## Data extracts
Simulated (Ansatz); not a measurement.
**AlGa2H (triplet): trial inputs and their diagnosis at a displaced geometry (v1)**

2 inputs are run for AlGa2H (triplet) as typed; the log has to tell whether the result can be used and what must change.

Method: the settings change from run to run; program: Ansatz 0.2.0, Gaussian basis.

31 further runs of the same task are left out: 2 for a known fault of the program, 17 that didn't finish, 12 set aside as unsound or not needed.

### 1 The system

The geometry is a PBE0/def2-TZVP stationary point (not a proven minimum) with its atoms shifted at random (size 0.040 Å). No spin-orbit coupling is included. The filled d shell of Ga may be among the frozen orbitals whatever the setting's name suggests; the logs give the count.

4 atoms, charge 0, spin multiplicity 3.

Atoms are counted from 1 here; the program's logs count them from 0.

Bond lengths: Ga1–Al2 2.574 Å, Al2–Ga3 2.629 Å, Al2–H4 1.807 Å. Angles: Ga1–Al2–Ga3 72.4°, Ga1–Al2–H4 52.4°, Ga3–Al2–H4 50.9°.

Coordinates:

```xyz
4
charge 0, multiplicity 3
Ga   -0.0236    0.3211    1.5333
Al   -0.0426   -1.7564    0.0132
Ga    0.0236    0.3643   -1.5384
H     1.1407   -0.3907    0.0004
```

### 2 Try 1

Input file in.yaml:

## Exercise
From the beginning of the listing above down to the line with "### 1 The system", every line should be restated exactly.

## Problem solution
Simulated (Ansatz); not a measurement.
**AlGa2H (triplet): trial inputs and their diagnosis at a displaced geometry (v1)**

2 inputs are run for AlGa2H (triplet) as typed; the log has to tell whether the result can be used and what must change.

Method: the settings change from run to run; program: Ansatz 0.2.0, Gaussian basis.

31 further runs of the same task are left out: 2 for a known fault of the program, 17 that didn't finish, 12 set aside as unsound or not needed.

### 1 The system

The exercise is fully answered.